○ ○ ○ ○ ○
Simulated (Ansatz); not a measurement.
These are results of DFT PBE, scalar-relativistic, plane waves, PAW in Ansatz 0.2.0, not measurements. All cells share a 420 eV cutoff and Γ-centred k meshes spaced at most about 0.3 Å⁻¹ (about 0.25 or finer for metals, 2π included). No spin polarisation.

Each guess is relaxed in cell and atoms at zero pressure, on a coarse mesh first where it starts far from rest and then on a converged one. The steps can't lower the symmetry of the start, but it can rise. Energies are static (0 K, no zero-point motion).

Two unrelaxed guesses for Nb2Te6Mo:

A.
○ ○ ○ ○ ○

WORK REQUEST =>
Restate the records from above exactly as they read.

RESPONSE AREA =>
Simulated (Ansatz); not a measurement.
These are results of DFT PBE, scalar-relativistic, plane waves, PAW in Ansatz 0.2.0, not measurements. All cells share a 420 eV cutoff and Γ-centred k meshes spaced at most about 0.3 Å⁻¹ (about 0.25 or finer for metals, 2π included). No spin polarisation.

Each guess is relaxed in cell and atoms at zero pressure, on a coarse mesh first where it starts far from rest and then on a converged one. The steps can't lower the symmetry of the start, but it can rise. Energies are static (0 K, no zero-point motion).

Two unrelaxed guesses for Nb2Te6Mo:

A.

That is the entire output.